Work item => Transcribe the data below in full, exactly.

═══
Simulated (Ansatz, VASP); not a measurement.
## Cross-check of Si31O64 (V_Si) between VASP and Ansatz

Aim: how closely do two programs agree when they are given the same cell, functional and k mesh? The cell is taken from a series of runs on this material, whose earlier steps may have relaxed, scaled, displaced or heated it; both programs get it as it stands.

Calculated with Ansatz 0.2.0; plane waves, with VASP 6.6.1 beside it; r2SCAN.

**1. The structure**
═══

Worked solution =>
Simulated (Ansatz, VASP); not a measurement.
## Cross-check of Si31O64 (V_Si) between VASP and Ansatz

Aim: how closely do two programs agree when they are given the same cell, functional and k mesh? The cell is taken from a series of runs on this material, whose earlier steps may have relaxed, scaled, displaced or heated it; both programs get it as it stands.

Calculated with Ansatz 0.2.0; plane waves, with VASP 6.6.1 beside it; r2SCAN.

**1. The structure**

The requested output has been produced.